*** Opening of Data extracts ***

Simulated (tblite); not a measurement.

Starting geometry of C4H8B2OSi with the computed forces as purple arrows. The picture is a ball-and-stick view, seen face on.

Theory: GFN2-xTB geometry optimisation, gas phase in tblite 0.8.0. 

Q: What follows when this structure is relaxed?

*** Close of Data extracts ***

Work request.
An exact transcription of all the entries is needed.

Expected answer.
Simulated (tblite); not a measurement.

Starting geometry of C4H8B2OSi with the computed forces as purple arrows. The picture is a ball-and-stick view, seen face on.

Theory: GFN2-xTB geometry optimisation, gas phase in tblite 0.8.0. 

Q: What follows when this structure is relaxed?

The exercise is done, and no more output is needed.